Provided data:
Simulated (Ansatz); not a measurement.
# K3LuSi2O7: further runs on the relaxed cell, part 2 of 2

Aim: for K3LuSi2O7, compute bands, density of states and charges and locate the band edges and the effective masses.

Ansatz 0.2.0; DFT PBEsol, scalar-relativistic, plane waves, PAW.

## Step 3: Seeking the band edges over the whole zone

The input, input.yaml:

Task item:
Give back all the records above exactly as they were written.

Exercise output:
Simulated (Ansatz); not a measurement.
# K3LuSi2O7: further runs on the relaxed cell, part 2 of 2

Aim: for K3LuSi2O7, compute bands, density of states and charges and locate the band edges and the effective masses.

Ansatz 0.2.0; DFT PBEsol, scalar-relativistic, plane waves, PAW.

## Step 3: Seeking the band edges over the whole zone

The input, input.yaml:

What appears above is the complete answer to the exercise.